(Records provided begins)
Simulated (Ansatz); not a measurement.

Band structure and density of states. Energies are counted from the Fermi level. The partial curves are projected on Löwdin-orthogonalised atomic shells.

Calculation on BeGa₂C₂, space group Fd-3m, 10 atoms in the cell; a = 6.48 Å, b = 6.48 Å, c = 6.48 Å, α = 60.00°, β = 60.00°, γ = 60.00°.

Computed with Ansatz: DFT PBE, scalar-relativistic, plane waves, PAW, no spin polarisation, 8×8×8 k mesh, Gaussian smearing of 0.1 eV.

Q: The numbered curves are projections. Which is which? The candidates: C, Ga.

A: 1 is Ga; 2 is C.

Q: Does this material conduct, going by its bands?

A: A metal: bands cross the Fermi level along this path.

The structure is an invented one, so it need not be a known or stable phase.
(Records provided ends)

Quote every line of the records above, from the first down to the one holding "Calculation on BeGa₂C₂, space", exactly as written.

Simulated (Ansatz); not a measurement.

Band structure and density of states. Energies are counted from the Fermi level. The partial curves are projected on Löwdin-orthogonalised atomic shells.

Calculation on BeGa₂C₂, space group Fd-3m, 10 atoms in the cell; a = 6.48 Å, b = 6.48 Å, c = 6.48 Å, α = 60.00°, β = 60.00°, γ = 60.00°.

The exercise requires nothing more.